### [Work item]
Output exactly the first line of the listing and each line after it, through the line that contains "Aim: how closely"; add nothing else.

*** Begin section ***
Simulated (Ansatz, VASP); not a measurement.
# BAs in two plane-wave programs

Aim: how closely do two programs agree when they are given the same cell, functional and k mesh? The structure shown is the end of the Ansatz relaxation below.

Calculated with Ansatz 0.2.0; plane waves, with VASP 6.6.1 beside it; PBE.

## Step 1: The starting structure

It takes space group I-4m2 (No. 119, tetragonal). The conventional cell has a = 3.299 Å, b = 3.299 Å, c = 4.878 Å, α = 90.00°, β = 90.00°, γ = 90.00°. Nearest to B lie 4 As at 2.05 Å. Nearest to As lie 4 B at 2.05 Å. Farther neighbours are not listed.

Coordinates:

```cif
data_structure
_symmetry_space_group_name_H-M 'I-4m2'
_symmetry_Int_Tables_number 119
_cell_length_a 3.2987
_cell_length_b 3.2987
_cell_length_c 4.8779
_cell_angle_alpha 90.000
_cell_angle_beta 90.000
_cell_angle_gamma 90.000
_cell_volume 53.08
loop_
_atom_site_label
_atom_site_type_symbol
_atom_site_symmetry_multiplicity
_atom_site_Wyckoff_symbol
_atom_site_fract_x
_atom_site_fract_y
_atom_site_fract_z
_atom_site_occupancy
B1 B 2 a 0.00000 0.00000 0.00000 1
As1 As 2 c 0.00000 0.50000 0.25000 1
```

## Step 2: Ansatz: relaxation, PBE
*** End section ***

### [Task answer]
Simulated (Ansatz, VASP); not a measurement.
# BAs in two plane-wave programs

Aim: how closely do two programs agree when they are given the same cell, functional and k mesh? The structure shown is the end of the Ansatz relaxation below.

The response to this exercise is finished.